PROVIDED DATA
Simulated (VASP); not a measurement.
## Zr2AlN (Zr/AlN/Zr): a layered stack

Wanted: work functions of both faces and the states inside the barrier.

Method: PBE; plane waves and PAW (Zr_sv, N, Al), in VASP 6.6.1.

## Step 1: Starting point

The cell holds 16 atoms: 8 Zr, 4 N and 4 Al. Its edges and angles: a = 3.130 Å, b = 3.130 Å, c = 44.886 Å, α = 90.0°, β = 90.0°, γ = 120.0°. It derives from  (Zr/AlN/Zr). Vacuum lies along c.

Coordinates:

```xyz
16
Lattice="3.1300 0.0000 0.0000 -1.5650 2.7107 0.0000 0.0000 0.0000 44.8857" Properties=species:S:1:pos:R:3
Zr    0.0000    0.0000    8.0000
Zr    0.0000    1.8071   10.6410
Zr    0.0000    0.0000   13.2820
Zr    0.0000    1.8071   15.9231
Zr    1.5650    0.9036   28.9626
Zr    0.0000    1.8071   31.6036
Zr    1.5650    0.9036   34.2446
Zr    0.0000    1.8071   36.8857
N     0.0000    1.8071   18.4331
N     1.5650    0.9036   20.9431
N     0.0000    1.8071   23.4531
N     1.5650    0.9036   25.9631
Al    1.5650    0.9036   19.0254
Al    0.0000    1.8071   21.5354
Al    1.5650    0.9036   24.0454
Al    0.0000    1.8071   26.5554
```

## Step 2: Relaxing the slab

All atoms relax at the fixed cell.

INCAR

ASSIGNED TASK
In the listing above, find the line with "## Step 1: Starting point" and the line with "All atoms relax at the fixed cell."; set down exactly those two lines and every line between them, nothing more.

TASK RESPONSE
## Step 1: Starting point

The cell holds 16 atoms: 8 Zr, 4 N and 4 Al. Its edges and angles: a = 3.130 Å, b = 3.130 Å, c = 44.886 Å, α = 90.0°, β = 90.0°, γ = 120.0°. It derives from  (Zr/AlN/Zr). Vacuum lies along c.

Coordinates:

```xyz
16
Lattice="3.1300 0.0000 0.0000 -1.5650 2.7107 0.0000 0.0000 0.0000 44.8857" Properties=species:S:1:pos:R:3
Zr    0.0000    0.0000    8.0000
Zr    0.0000    1.8071   10.6410
Zr    0.0000    0.0000   13.2820
Zr    0.0000    1.8071   15.9231
Zr    1.5650    0.9036   28.9626
Zr    0.0000    1.8071   31.6036
Zr    1.5650    0.9036   34.2446
Zr    0.0000    1.8071   36.8857
N     0.0000    1.8071   18.4331
N     1.5650    0.9036   20.9431
N     0.0000    1.8071   23.4531
N     1.5650    0.9036   25.9631
Al    1.5650    0.9036   19.0254
Al    0.0000    1.8071   21.5354
Al    1.5650    0.9036   24.0454
Al    0.0000    1.8071   26.5554
```

## Step 2: Relaxing the slab

All atoms relax at the fixed cell.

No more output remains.